Work order
Return exactly the listing's lines, from its first line to the line holding "VASP's potentials were", ends included.

Segment Start: Raw data

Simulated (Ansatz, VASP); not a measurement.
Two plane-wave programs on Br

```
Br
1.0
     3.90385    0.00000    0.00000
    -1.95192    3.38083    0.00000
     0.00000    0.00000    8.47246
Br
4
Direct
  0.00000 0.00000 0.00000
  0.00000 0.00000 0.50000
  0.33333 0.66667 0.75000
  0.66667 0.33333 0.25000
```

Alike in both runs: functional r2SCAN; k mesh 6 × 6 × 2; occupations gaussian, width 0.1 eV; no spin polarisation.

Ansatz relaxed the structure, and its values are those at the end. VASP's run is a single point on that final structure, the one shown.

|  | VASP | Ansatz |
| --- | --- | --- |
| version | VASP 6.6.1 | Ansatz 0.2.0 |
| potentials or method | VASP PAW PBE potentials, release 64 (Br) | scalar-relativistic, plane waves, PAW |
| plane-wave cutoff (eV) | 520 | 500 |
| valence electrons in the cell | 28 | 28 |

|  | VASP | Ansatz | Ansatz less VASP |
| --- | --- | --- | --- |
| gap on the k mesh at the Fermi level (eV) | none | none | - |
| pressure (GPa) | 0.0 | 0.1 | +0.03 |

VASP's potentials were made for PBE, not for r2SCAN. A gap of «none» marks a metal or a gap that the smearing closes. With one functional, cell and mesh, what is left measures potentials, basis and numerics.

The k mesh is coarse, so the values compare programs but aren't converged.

Segment End: Raw data

Exercise answer
Simulated (Ansatz, VASP); not a measurement.
Two plane-wave programs on Br

```
Br
1.0
     3.90385    0.00000    0.00000
    -1.95192    3.38083    0.00000
     0.00000    0.00000    8.47246
Br
4
Direct
  0.00000 0.00000 0.00000
  0.00000 0.00000 0.50000
  0.33333 0.66667 0.75000
  0.66667 0.33333 0.25000
```

Alike in both runs: functional r2SCAN; k mesh 6 × 6 × 2; occupations gaussian, width 0.1 eV; no spin polarisation.

Ansatz relaxed the structure, and its values are those at the end. VASP's run is a single point on that final structure, the one shown.

|  | VASP | Ansatz |
| --- | --- | --- |
| version | VASP 6.6.1 | Ansatz 0.2.0 |
| potentials or method | VASP PAW PBE potentials, release 64 (Br) | scalar-relativistic, plane waves, PAW |
| plane-wave cutoff (eV) | 520 | 500 |
| valence electrons in the cell | 28 | 28 |

|  | VASP | Ansatz | Ansatz less VASP |
| --- | --- | --- | --- |
| gap on the k mesh at the Fermi level (eV) | none | none | - |
| pressure (GPa) | 0.0 | 0.1 | +0.03 |

VASP's potentials were made for PBE, not for r2SCAN. A gap of «none» marks a metal or a gap that the smearing closes. With one functional, cell and mesh, what is left measures potentials, basis and numerics.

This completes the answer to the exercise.